_Dataset excerpts_
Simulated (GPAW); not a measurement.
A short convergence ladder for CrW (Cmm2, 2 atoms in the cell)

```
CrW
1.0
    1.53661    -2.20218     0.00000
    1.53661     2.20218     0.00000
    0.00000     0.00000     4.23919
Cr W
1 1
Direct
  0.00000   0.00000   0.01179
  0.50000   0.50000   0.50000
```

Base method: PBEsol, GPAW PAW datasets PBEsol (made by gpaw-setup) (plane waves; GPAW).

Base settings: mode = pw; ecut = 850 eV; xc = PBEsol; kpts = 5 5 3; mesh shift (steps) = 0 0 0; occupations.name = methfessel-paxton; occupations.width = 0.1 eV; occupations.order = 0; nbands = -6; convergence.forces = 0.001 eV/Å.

_Work task_
All records shown above are to be reproduced without any alteration.

_Solution_
Simulated (GPAW); not a measurement.
A short convergence ladder for CrW (Cmm2, 2 atoms in the cell)

```
CrW
1.0
    1.53661    -2.20218     0.00000
    1.53661     2.20218     0.00000
    0.00000     0.00000     4.23919
Cr W
1 1
Direct
  0.00000   0.00000   0.01179
  0.50000   0.50000   0.50000
```

Base method: PBEsol, GPAW PAW datasets PBEsol (made by gpaw-setup) (plane waves; GPAW).

Base settings: mode = pw; ecut = 850 eV; xc = PBEsol; kpts = 5 5 3; mesh shift (steps) = 0 0 0; occupations.name = methfessel-paxton; occupations.width = 0.1 eV; occupations.order = 0; nbands = -6; convergence.forces = 0.001 eV/Å.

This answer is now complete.